--- Task item ---
Your task is to repeat the entries exactly from their first line through the line with "structures of LiSbBr6**", and to stop there.

----- Record set

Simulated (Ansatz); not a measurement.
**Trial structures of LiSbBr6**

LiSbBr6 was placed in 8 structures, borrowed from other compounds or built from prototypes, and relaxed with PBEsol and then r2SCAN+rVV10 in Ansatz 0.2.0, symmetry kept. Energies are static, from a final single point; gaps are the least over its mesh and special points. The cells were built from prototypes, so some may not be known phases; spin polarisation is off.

----------

--- Written solution ---
Simulated (Ansatz); not a measurement.
**Trial structures of LiSbBr6**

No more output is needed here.